Top of Material supplied

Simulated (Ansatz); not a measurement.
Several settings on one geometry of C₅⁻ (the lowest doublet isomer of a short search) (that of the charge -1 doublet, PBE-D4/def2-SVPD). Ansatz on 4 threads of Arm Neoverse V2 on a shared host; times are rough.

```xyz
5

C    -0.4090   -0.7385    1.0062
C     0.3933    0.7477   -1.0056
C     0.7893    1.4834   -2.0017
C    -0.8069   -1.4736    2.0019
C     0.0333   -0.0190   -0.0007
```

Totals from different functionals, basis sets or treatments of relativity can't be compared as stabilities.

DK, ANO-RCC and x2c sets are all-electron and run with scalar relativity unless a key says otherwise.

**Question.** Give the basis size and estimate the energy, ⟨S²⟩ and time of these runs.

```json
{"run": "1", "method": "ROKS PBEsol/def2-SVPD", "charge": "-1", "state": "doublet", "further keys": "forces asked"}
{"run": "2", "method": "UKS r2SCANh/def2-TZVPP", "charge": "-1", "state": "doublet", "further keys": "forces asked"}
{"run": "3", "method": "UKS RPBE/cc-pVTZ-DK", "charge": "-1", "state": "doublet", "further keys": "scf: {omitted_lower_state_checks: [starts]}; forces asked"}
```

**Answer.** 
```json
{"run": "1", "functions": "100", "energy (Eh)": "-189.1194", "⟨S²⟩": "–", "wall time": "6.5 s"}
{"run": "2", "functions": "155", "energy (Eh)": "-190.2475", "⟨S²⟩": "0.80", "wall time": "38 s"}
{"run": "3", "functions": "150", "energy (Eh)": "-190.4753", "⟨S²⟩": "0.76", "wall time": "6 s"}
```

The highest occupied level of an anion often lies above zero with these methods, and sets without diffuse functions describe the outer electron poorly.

Bottom of Material supplied

Action item
Could you please copy the lines of the listing above exactly, from its first line through the line bearing "DK, ANO-RCC and", and nothing more?

Task result
Simulated (Ansatz); not a measurement.
Several settings on one geometry of C₅⁻ (the lowest doublet isomer of a short search) (that of the charge -1 doublet, PBE-D4/def2-SVPD). Ansatz on 4 threads of Arm Neoverse V2 on a shared host; times are rough.

```xyz
5

C    -0.4090   -0.7385    1.0062
C     0.3933    0.7477   -1.0056
C     0.7893    1.4834   -2.0017
C    -0.8069   -1.4736    2.0019
C     0.0333   -0.0190   -0.0007
```

Totals from different functionals, basis sets or treatments of relativity can't be compared as stabilities.

DK, ANO-RCC and x2c sets are all-electron and run with scalar relativity unless a key says otherwise.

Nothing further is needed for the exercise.